» **DATASET EXCERPTS**:
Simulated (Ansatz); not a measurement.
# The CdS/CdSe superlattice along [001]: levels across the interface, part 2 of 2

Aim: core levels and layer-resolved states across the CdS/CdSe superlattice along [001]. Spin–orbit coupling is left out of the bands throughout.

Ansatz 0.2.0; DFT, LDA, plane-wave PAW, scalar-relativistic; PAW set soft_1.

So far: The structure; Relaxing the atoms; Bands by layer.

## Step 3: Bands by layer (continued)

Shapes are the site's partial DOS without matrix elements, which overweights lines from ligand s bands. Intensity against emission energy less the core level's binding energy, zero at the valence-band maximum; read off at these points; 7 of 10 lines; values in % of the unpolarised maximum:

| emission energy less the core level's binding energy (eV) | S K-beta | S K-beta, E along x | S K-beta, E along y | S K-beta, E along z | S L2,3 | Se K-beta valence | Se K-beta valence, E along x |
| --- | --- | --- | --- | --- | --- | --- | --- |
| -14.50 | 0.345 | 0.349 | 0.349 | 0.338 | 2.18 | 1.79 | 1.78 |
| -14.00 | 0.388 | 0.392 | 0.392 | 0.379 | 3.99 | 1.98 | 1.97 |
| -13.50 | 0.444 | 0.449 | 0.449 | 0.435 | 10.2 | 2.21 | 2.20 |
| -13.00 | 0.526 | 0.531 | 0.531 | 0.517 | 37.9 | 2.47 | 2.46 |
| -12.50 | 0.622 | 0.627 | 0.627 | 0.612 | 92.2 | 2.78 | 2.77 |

» **ASSIGNMENT**:
Look above for the line holding "# The CdS/CdSe". Print it and every line after it, exactly, through the line holding "Ansatz 0.2.0; DFT, LDA, plane-wave".

» **RESPONSE AREA**:
# The CdS/CdSe superlattice along [001]: levels across the interface, part 2 of 2

Aim: core levels and layer-resolved states across the CdS/CdSe superlattice along [001]. Spin–orbit coupling is left out of the bands throughout.

Ansatz 0.2.0; DFT, LDA, plane-wave PAW, scalar-relativistic; PAW set soft_1.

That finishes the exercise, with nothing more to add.